------ SOURCE DATA ------

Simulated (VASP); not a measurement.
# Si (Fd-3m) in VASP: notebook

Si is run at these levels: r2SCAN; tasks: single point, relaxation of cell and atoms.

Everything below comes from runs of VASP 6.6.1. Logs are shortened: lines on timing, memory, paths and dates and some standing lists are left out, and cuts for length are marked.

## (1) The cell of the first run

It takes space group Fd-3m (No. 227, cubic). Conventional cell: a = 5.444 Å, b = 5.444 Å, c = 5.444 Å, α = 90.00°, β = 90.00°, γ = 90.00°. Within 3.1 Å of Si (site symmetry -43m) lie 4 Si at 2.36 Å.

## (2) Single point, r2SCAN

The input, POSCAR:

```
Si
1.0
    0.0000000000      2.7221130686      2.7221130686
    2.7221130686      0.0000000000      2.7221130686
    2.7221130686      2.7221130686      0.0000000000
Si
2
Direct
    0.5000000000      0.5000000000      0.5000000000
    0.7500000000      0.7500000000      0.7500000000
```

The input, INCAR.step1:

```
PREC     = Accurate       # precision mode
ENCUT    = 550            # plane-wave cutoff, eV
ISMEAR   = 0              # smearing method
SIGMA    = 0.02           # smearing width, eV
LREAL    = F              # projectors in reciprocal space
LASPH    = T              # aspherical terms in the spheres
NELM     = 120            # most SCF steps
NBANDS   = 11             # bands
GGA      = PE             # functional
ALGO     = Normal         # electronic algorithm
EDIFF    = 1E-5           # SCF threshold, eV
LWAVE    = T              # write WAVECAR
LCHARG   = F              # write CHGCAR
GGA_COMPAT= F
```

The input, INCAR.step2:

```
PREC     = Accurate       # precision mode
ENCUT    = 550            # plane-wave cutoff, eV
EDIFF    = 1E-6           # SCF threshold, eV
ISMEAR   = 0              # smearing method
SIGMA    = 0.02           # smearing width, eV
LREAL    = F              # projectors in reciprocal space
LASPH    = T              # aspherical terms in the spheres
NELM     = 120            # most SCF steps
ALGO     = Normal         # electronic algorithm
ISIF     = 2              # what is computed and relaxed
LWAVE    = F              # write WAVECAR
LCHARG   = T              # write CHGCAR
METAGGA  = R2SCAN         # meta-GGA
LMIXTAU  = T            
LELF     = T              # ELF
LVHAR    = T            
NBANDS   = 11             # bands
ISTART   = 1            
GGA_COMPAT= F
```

------

• REQUIRED ACTION: Could you repeat exactly the lines in the listing above from the one with "# Si (Fd-3m) in VASP: notebook" down to the one with "Si is run at"? Include both of those lines.

• RESPONSE AREA:
# Si (Fd-3m) in VASP: notebook

Si is run at these levels: r2SCAN; tasks: single point, relaxation of cell and atoms.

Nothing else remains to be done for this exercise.